(SUPPLIED ENTRIES Opens)
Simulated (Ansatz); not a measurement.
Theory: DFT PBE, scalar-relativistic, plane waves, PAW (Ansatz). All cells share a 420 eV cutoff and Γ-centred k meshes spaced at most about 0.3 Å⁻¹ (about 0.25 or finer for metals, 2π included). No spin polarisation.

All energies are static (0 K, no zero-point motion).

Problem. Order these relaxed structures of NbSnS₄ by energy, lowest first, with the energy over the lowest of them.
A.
(SUPPLIED ENTRIES Closes)

REQUIREMENT: Every record shown above should be given back exactly.

EXERCISE OUTPUT:
Simulated (Ansatz); not a measurement.
Theory: DFT PBE, scalar-relativistic, plane waves, PAW (Ansatz). All cells share a 420 eV cutoff and Γ-centred k meshes spaced at most about 0.3 Å⁻¹ (about 0.25 or finer for metals, 2π included). No spin polarisation.

All energies are static (0 K, no zero-point motion).

Problem. Order these relaxed structures of NbSnS₄ by energy, lowest first, with the energy over the lowest of them.
A.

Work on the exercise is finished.